[Supplied information — start]

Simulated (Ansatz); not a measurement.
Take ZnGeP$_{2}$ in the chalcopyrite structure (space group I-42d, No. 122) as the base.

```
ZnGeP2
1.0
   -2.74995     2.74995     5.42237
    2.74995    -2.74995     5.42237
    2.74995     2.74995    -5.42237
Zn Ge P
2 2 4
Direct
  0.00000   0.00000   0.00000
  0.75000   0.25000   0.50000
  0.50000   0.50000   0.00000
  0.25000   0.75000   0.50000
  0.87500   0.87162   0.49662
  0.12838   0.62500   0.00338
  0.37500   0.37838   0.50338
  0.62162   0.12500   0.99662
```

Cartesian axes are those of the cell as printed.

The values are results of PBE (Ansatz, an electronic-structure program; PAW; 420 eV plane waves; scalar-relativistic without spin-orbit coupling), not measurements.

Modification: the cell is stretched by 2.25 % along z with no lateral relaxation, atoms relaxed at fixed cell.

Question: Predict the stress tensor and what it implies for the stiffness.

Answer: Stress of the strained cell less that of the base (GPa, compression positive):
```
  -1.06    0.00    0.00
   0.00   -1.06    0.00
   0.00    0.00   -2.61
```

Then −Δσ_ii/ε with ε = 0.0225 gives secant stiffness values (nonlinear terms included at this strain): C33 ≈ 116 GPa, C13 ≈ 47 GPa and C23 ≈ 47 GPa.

[Supplied information — finish]

Output the records above precisely.

• _Exercise solution_
Simulated (Ansatz); not a measurement.
Take ZnGeP$_{2}$ in the chalcopyrite structure (space group I-42d, No. 122) as the base.

```
ZnGeP2
1.0
   -2.74995     2.74995     5.42237
    2.74995    -2.74995     5.42237
    2.74995     2.74995    -5.42237
Zn Ge P
2 2 4
Direct
  0.00000   0.00000   0.00000
  0.75000   0.25000   0.50000
  0.50000   0.50000   0.00000
  0.25000   0.75000   0.50000
  0.87500   0.87162   0.49662
  0.12838   0.62500   0.00338
  0.37500   0.37838   0.50338
  0.62162   0.12500   0.99662
```

Cartesian axes are those of the cell as printed.

The values are results of PBE (Ansatz, an electronic-structure program; PAW; 420 eV plane waves; scalar-relativistic without spin-orbit coupling), not measurements.

Modification: the cell is stretched by 2.25 % along z with no lateral relaxation, atoms relaxed at fixed cell.

Question: Predict the stress tensor and what it implies for the stiffness.

Answer: Stress of the strained cell less that of the base (GPa, compression positive):
```
  -1.06    0.00    0.00
   0.00   -1.06    0.00
   0.00    0.00   -2.61
```

Then −Δσ_ii/ε with ε = 0.0225 gives secant stiffness values (nonlinear terms included at this strain): C33 ≈ 116 GPa, C13 ≈ 47 GPa and C23 ≈ 47 GPa.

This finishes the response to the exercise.